_Brief_
Output the records again verbatim.

_Material shown_
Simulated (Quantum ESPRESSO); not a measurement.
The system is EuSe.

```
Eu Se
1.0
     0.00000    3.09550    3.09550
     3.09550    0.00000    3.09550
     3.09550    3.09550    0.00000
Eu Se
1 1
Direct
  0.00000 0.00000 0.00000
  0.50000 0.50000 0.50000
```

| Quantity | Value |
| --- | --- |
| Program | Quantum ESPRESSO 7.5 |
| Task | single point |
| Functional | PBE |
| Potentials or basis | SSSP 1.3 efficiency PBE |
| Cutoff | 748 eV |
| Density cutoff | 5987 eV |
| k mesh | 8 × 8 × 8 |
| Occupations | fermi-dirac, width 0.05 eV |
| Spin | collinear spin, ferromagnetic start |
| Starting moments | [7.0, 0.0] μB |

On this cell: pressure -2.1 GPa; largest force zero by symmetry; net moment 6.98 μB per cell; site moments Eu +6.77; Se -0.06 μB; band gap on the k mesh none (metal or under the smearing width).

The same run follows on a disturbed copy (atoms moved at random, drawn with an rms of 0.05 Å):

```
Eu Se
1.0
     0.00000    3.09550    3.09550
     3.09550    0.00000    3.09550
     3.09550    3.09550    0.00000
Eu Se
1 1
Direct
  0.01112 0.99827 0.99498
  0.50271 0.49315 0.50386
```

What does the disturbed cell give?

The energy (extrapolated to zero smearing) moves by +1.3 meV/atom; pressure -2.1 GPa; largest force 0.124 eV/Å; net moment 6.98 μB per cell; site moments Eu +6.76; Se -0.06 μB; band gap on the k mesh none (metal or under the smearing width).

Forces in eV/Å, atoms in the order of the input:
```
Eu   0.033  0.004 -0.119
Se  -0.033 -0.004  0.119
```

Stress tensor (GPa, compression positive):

_Task answer_
Simulated (Quantum ESPRESSO); not a measurement.
The system is EuSe.

```
Eu Se
1.0
     0.00000    3.09550    3.09550
     3.09550    0.00000    3.09550
     3.09550    3.09550    0.00000
Eu Se
1 1
Direct
  0.00000 0.00000 0.00000
  0.50000 0.50000 0.50000
```

| Quantity | Value |
| --- | --- |
| Program | Quantum ESPRESSO 7.5 |
| Task | single point |
| Functional | PBE |
| Potentials or basis | SSSP 1.3 efficiency PBE |
| Cutoff | 748 eV |
| Density cutoff | 5987 eV |
| k mesh | 8 × 8 × 8 |
| Occupations | fermi-dirac, width 0.05 eV |
| Spin | collinear spin, ferromagnetic start |
| Starting moments | [7.0, 0.0] μB |

On this cell: pressure -2.1 GPa; largest force zero by symmetry; net moment 6.98 μB per cell; site moments Eu +6.77; Se -0.06 μB; band gap on the k mesh none (metal or under the smearing width).

The same run follows on a disturbed copy (atoms moved at random, drawn with an rms of 0.05 Å):

```
Eu Se
1.0
     0.00000    3.09550    3.09550
     3.09550    0.00000    3.09550
     3.09550    3.09550    0.00000
Eu Se
1 1
Direct
  0.01112 0.99827 0.99498
  0.50271 0.49315 0.50386
```

What does the disturbed cell give?

The energy (extrapolated to zero smearing) moves by +1.3 meV/atom; pressure -2.1 GPa; largest force 0.124 eV/Å; net moment 6.98 μB per cell; site moments Eu +6.76; Se -0.06 μB; band gap on the k mesh none (metal or under the smearing width).

Forces in eV/Å, atoms in the order of the input:
```
Eu   0.033  0.004 -0.119
Se  -0.033 -0.004  0.119
```

Stress tensor (GPa, compression positive):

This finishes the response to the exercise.